[INFORMATION SHOWN Boundary: Start]

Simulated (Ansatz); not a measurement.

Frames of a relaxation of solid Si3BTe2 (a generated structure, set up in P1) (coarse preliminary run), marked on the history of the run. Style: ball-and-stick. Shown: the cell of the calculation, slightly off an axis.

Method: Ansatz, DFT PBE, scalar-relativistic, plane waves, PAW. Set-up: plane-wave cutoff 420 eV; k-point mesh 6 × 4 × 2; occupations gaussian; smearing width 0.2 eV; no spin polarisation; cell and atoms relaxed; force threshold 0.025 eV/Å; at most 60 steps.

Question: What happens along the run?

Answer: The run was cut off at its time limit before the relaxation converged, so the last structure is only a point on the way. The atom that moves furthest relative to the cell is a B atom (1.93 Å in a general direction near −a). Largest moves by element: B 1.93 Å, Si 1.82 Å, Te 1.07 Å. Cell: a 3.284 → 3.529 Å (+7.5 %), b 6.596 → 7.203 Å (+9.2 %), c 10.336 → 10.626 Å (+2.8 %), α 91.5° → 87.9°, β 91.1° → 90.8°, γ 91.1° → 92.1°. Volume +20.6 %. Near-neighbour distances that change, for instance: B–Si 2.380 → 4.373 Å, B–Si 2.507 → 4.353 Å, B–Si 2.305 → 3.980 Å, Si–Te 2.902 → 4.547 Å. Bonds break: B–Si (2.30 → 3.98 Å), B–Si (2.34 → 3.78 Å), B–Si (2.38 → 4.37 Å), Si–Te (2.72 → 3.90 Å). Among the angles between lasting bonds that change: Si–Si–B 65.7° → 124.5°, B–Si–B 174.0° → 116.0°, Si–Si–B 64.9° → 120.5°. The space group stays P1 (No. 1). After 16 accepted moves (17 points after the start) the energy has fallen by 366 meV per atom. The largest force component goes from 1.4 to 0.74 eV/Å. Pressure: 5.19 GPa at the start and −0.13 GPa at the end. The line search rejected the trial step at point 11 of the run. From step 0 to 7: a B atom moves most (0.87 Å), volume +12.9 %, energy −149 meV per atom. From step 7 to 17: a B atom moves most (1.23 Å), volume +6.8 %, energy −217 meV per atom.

[INFORMATION SHOWN Boundary: End]

REQUIRED ACTION: Your answer must consist solely of the lines above between the line holding "Method: Ansatz, DFT" and the line holding "Question: What happens along the run?", inclusive, copied exactly.

ANSWER SECTION:
Method: Ansatz, DFT PBE, scalar-relativistic, plane waves, PAW. Set-up: plane-wave cutoff 420 eV; k-point mesh 6 × 4 × 2; occupations gaussian; smearing width 0.2 eV; no spin polarisation; cell and atoms relaxed; force threshold 0.025 eV/Å; at most 60 steps.

Question: What happens along the run?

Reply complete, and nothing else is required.